→ SUPPLIED ENTRIES:
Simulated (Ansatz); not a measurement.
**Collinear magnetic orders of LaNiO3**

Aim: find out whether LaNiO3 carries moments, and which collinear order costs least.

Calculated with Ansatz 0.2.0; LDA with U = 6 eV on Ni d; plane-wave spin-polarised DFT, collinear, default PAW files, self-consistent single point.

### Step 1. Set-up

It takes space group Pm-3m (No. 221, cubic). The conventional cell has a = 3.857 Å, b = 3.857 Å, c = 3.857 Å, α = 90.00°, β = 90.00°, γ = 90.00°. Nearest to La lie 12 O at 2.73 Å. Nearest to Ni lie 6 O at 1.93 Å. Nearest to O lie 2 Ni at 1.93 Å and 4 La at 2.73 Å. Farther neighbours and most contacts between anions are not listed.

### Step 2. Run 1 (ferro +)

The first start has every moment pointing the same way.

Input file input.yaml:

→ REQUIREMENT:
Reproduce the whole listing above exactly.

→ ANSWER SECTION:
Simulated (Ansatz); not a measurement.
**Collinear magnetic orders of LaNiO3**

Aim: find out whether LaNiO3 carries moments, and which collinear order costs least.

Calculated with Ansatz 0.2.0; LDA with U = 6 eV on Ni d; plane-wave spin-polarised DFT, collinear, default PAW files, self-consistent single point.

### Step 1. Set-up

It takes space group Pm-3m (No. 221, cubic). The conventional cell has a = 3.857 Å, b = 3.857 Å, c = 3.857 Å, α = 90.00°, β = 90.00°, γ = 90.00°. Nearest to La lie 12 O at 2.73 Å. Nearest to Ni lie 6 O at 1.93 Å. Nearest to O lie 2 Ni at 1.93 Å and 4 La at 2.73 Å. Farther neighbours and most contacts between anions are not listed.

### Step 2. Run 1 (ferro +)

The first start has every moment pointing the same way.

Input file input.yaml:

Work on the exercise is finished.